======

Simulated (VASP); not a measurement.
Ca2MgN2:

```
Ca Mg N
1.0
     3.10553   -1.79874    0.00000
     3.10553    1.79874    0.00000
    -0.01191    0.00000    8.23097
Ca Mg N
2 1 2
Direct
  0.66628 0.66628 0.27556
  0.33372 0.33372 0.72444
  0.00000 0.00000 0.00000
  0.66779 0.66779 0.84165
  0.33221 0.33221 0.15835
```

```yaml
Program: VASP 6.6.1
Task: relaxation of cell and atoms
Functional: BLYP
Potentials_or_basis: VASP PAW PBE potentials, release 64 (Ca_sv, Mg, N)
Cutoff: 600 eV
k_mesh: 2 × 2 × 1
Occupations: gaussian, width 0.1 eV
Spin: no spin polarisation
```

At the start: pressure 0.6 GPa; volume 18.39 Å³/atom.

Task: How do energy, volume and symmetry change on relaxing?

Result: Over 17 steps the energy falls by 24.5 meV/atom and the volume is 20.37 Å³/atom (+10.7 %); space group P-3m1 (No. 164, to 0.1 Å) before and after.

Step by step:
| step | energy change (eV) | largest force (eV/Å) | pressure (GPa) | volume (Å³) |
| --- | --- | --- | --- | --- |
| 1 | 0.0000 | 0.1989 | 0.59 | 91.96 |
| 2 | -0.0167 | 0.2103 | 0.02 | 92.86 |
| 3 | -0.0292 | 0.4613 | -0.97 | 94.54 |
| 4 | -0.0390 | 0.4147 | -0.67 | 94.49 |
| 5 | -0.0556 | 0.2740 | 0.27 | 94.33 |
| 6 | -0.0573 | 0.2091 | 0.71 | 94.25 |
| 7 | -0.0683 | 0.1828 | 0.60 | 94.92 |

======

§ ACTIVITY: Each record above should be set down again in its exact wording.

§ TASK OUTPUT:
Simulated (VASP); not a measurement.
Ca2MgN2:

```
Ca Mg N
1.0
     3.10553   -1.79874    0.00000
     3.10553    1.79874    0.00000
    -0.01191    0.00000    8.23097
Ca Mg N
2 1 2
Direct
  0.66628 0.66628 0.27556
  0.33372 0.33372 0.72444
  0.00000 0.00000 0.00000
  0.66779 0.66779 0.84165
  0.33221 0.33221 0.15835
```

```yaml
Program: VASP 6.6.1
Task: relaxation of cell and atoms
Functional: BLYP
Potentials_or_basis: VASP PAW PBE potentials, release 64 (Ca_sv, Mg, N)
Cutoff: 600 eV
k_mesh: 2 × 2 × 1
Occupations: gaussian, width 0.1 eV
Spin: no spin polarisation
```

At the start: pressure 0.6 GPa; volume 18.39 Å³/atom.

Task: How do energy, volume and symmetry change on relaxing?

Result: Over 17 steps the energy falls by 24.5 meV/atom and the volume is 20.37 Å³/atom (+10.7 %); space group P-3m1 (No. 164, to 0.1 Å) before and after.

Step by step:
| step | energy change (eV) | largest force (eV/Å) | pressure (GPa) | volume (Å³) |
| --- | --- | --- | --- | --- |
| 1 | 0.0000 | 0.1989 | 0.59 | 91.96 |
| 2 | -0.0167 | 0.2103 | 0.02 | 92.86 |
| 3 | -0.0292 | 0.4613 | -0.97 | 94.54 |
| 4 | -0.0390 | 0.4147 | -0.67 | 94.49 |
| 5 | -0.0556 | 0.2740 | 0.27 | 94.33 |
| 6 | -0.0573 | 0.2091 | 0.71 | 94.25 |
| 7 | -0.0683 | 0.1828 | 0.60 | 94.92 |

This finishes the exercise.